> **WORK TASK**
Everything from the first line of the material below through the line containing "waves, PAW |" must be retyped exactly, and nothing past it.

○ ○ ○ ○ ○

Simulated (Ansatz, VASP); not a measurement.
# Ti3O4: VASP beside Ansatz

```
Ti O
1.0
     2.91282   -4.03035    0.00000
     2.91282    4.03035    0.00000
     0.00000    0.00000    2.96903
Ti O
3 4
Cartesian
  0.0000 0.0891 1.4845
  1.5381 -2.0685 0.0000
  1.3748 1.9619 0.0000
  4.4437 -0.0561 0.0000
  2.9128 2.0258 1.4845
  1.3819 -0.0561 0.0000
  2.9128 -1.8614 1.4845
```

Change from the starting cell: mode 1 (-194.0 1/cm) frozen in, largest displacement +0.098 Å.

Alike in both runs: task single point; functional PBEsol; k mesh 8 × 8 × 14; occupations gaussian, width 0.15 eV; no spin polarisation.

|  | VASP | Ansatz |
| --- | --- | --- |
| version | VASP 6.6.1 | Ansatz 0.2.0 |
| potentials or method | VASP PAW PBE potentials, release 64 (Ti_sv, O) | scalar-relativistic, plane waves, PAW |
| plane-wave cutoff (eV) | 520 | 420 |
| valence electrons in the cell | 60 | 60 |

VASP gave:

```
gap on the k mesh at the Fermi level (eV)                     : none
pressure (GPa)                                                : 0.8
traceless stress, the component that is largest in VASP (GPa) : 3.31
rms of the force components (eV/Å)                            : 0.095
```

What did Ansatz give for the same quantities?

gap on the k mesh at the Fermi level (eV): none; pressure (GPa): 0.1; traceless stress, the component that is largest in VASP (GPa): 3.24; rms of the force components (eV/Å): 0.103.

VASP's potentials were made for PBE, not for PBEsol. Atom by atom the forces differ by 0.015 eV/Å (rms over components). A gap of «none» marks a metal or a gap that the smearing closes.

○ ○ ○ ○ ○

> **REPLY**
Simulated (Ansatz, VASP); not a measurement.
# Ti3O4: VASP beside Ansatz

```
Ti O
1.0
     2.91282   -4.03035    0.00000
     2.91282    4.03035    0.00000
     0.00000    0.00000    2.96903
Ti O
3 4
Cartesian
  0.0000 0.0891 1.4845
  1.5381 -2.0685 0.0000
  1.3748 1.9619 0.0000
  4.4437 -0.0561 0.0000
  2.9128 2.0258 1.4845
  1.3819 -0.0561 0.0000
  2.9128 -1.8614 1.4845
```

Change from the starting cell: mode 1 (-194.0 1/cm) frozen in, largest displacement +0.098 Å.

Alike in both runs: task single point; functional PBEsol; k mesh 8 × 8 × 14; occupations gaussian, width 0.15 eV; no spin polarisation.

|  | VASP | Ansatz |
| --- | --- | --- |
| version | VASP 6.6.1 | Ansatz 0.2.0 |
| potentials or method | VASP PAW PBE potentials, release 64 (Ti_sv, O) | scalar-relativistic, plane waves, PAW |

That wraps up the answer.